§ **Required action**:
In the listing that follows, the range to quote begins at the line that has "Problem. Add the" and ends after the line that has "As a check, a"; quote it verbatim and add nothing.

§ **Data provided**:
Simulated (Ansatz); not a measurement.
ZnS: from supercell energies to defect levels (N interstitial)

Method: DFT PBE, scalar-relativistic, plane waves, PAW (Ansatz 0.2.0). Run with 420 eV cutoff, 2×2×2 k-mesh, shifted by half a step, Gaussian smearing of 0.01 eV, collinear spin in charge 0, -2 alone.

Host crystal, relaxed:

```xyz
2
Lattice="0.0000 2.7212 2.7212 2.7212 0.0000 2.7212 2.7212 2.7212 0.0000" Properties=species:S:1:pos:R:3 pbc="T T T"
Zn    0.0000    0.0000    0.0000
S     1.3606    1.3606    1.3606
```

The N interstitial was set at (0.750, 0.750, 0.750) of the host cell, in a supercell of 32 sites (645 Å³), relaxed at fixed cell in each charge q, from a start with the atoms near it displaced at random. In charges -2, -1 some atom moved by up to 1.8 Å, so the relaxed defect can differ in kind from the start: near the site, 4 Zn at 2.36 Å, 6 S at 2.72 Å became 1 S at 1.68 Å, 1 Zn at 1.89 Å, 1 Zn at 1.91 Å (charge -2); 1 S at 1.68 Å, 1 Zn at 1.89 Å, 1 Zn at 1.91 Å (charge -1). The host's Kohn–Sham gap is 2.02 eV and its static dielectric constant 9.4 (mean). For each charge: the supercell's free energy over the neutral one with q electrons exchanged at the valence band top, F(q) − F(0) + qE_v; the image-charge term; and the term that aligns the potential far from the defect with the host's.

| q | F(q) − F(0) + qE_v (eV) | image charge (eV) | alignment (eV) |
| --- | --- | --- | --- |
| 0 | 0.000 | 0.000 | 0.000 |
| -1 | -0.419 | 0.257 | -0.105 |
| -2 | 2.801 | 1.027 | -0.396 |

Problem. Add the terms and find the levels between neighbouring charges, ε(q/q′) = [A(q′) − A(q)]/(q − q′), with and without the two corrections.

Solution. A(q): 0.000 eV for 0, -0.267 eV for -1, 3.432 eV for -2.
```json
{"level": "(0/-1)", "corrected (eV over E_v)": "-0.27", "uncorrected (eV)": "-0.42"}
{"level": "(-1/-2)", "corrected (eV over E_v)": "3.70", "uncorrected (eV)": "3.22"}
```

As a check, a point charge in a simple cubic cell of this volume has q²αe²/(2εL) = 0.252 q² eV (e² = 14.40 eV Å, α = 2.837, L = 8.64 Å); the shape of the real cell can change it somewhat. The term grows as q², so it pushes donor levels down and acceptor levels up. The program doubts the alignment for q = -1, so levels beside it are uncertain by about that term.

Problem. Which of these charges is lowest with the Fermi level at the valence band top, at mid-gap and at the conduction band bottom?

§ **Written solution**:
Problem. Add the terms and find the levels between neighbouring charges, ε(q/q′) = [A(q′) − A(q)]/(q − q′), with and without the two corrections.

Solution. A(q): 0.000 eV for 0, -0.267 eV for -1, 3.432 eV for -2.
```json
{"level": "(0/-1)", "corrected (eV over E_v)": "-0.27", "uncorrected (eV)": "-0.42"}
{"level": "(-1/-2)", "corrected (eV over E_v)": "3.70", "uncorrected (eV)": "3.22"}
```

As a check, a point charge in a simple cubic cell of this volume has q²αe²/(2εL) = 0.252 q² eV (e² = 14.40 eV Å, α = 2.837, L = 8.64 Å); the shape of the real cell can change it somewhat. The term grows as q², so it pushes donor levels down and acceptor levels up. The program doubts the alignment for q = -1, so levels beside it are uncertain by about that term.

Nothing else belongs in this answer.